:::::
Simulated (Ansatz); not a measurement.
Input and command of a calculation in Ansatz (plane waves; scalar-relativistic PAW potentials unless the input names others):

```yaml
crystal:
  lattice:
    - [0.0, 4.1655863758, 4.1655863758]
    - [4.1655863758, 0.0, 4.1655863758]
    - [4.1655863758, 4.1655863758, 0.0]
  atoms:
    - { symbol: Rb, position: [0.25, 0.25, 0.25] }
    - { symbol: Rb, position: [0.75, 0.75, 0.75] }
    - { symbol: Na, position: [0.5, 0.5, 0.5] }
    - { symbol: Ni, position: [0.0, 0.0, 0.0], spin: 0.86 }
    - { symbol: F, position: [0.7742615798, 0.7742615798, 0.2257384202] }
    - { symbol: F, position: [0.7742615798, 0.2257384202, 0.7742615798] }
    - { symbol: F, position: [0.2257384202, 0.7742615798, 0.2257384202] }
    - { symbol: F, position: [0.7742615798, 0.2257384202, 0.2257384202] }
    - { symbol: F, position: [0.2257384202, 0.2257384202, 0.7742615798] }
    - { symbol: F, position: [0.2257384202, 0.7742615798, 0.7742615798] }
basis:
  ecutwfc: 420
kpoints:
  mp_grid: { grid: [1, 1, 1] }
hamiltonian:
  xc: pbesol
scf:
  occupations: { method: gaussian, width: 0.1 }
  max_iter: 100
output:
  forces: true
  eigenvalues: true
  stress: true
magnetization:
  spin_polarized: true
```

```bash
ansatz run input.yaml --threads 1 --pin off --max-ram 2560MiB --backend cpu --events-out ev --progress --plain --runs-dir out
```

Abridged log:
:::::

* TASK ITEM: Every record should be printed again exactly as it reads.

* SOLUTION:
Simulated (Ansatz); not a measurement.
Input and command of a calculation in Ansatz (plane waves; scalar-relativistic PAW potentials unless the input names others):

```yaml
crystal:
  lattice:
    - [0.0, 4.1655863758, 4.1655863758]
    - [4.1655863758, 0.0, 4.1655863758]
    - [4.1655863758, 4.1655863758, 0.0]
  atoms:
    - { symbol: Rb, position: [0.25, 0.25, 0.25] }
    - { symbol: Rb, position: [0.75, 0.75, 0.75] }
    - { symbol: Na, position: [0.5, 0.5, 0.5] }
    - { symbol: Ni, position: [0.0, 0.0, 0.0], spin: 0.86 }
    - { symbol: F, position: [0.7742615798, 0.7742615798, 0.2257384202] }
    - { symbol: F, position: [0.7742615798, 0.2257384202, 0.7742615798] }
    - { symbol: F, position: [0.2257384202, 0.7742615798, 0.2257384202] }
    - { symbol: F, position: [0.7742615798, 0.2257384202, 0.2257384202] }
    - { symbol: F, position: [0.2257384202, 0.2257384202, 0.7742615798] }
    - { symbol: F, position: [0.2257384202, 0.7742615798, 0.7742615798] }
basis:
  ecutwfc: 420
kpoints:
  mp_grid: { grid: [1, 1, 1] }
hamiltonian:
  xc: pbesol
scf:
  occupations: { method: gaussian, width: 0.1 }
  max_iter: 100
output:
  forces: true
  eigenvalues: true
  stress: true
magnetization:
  spin_polarized: true
```

```bash
ansatz run input.yaml --threads 1 --pin off --max-ram 2560MiB --backend cpu --events-out ev --progress --plain --runs-dir out
```

Abridged log:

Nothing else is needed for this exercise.